EXERCISE: Return each line exactly as written. Begin with the first line of the entries and end with the line that has "PM7 (MOPAC), on".

Start of EXCERPTED DATA
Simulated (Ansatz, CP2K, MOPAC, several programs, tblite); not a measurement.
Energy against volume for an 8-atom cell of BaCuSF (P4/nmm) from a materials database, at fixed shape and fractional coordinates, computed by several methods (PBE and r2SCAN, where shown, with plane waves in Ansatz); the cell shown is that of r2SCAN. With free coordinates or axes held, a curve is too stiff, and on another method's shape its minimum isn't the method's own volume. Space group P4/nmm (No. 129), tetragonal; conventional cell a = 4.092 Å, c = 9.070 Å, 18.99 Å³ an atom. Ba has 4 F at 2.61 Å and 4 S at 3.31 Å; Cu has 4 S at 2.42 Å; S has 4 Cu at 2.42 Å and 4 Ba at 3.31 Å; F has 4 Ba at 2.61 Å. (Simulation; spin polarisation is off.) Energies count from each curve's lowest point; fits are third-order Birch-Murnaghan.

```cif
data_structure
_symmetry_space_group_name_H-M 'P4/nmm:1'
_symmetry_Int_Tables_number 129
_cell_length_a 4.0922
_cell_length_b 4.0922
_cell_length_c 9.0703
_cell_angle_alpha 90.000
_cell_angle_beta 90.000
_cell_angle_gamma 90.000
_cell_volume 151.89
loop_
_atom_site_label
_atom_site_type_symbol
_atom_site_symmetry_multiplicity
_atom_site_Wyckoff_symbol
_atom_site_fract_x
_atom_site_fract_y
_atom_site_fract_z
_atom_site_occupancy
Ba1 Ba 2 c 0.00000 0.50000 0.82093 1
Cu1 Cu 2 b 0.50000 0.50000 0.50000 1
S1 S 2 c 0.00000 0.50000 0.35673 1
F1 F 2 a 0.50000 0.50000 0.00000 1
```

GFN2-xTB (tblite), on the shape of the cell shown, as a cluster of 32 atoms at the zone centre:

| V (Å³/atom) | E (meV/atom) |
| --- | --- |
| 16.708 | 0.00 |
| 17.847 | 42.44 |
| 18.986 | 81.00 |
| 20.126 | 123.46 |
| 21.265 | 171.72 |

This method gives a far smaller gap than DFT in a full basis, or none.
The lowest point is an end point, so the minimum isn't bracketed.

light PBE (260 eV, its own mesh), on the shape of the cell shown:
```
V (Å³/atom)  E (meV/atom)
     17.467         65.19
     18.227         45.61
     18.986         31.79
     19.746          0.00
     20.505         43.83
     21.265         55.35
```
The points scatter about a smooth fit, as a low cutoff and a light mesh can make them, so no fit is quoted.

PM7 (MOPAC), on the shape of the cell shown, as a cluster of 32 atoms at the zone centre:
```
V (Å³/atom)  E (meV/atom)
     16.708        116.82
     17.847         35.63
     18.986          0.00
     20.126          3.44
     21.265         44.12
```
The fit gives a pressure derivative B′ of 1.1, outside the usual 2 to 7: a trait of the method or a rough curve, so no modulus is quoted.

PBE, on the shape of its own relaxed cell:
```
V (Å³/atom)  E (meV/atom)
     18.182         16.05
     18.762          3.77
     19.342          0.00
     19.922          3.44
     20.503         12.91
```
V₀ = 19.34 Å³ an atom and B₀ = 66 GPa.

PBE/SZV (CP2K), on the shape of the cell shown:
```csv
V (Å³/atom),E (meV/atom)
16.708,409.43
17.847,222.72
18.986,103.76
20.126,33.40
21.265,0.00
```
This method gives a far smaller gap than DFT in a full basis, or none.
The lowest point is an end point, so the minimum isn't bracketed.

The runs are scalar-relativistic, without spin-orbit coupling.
End of EXCERPTED DATA

TASK OUTPUT:
Simulated (Ansatz, CP2K, MOPAC, several programs, tblite); not a measurement.
Energy against volume for an 8-atom cell of BaCuSF (P4/nmm) from a materials database, at fixed shape and fractional coordinates, computed by several methods (PBE and r2SCAN, where shown, with plane waves in Ansatz); the cell shown is that of r2SCAN. With free coordinates or axes held, a curve is too stiff, and on another method's shape its minimum isn't the method's own volume. Space group P4/nmm (No. 129), tetragonal; conventional cell a = 4.092 Å, c = 9.070 Å, 18.99 Å³ an atom. Ba has 4 F at 2.61 Å and 4 S at 3.31 Å; Cu has 4 S at 2.42 Å; S has 4 Cu at 2.42 Å and 4 Ba at 3.31 Å; F has 4 Ba at 2.61 Å. (Simulation; spin polarisation is off.) Energies count from each curve's lowest point; fits are third-order Birch-Murnaghan.

```cif
data_structure
_symmetry_space_group_name_H-M 'P4/nmm:1'
_symmetry_Int_Tables_number 129
_cell_length_a 4.0922
_cell_length_b 4.0922
_cell_length_c 9.0703
_cell_angle_alpha 90.000
_cell_angle_beta 90.000
_cell_angle_gamma 90.000
_cell_volume 151.89
loop_
_atom_site_label
_atom_site_type_symbol
_atom_site_symmetry_multiplicity
_atom_site_Wyckoff_symbol
_atom_site_fract_x
_atom_site_fract_y
_atom_site_fract_z
_atom_site_occupancy
Ba1 Ba 2 c 0.00000 0.50000 0.82093 1
Cu1 Cu 2 b 0.50000 0.50000 0.50000 1
S1 S 2 c 0.00000 0.50000 0.35673 1
F1 F 2 a 0.50000 0.50000 0.00000 1
```

GFN2-xTB (tblite), on the shape of the cell shown, as a cluster of 32 atoms at the zone centre:

| V (Å³/atom) | E (meV/atom) |
| --- | --- |
| 16.708 | 0.00 |
| 17.847 | 42.44 |
| 18.986 | 81.00 |
| 20.126 | 123.46 |
| 21.265 | 171.72 |

This method gives a far smaller gap than DFT in a full basis, or none.
The lowest point is an end point, so the minimum isn't bracketed.

light PBE (260 eV, its own mesh), on the shape of the cell shown:
```
V (Å³/atom)  E (meV/atom)
     17.467         65.19
     18.227         45.61
     18.986         31.79
     19.746          0.00
     20.505         43.83
     21.265         55.35
```
The points scatter about a smooth fit, as a low cutoff and a light mesh can make them, so no fit is quoted.

PM7 (MOPAC), on the shape of the cell shown, as a cluster of 32 atoms at the zone centre:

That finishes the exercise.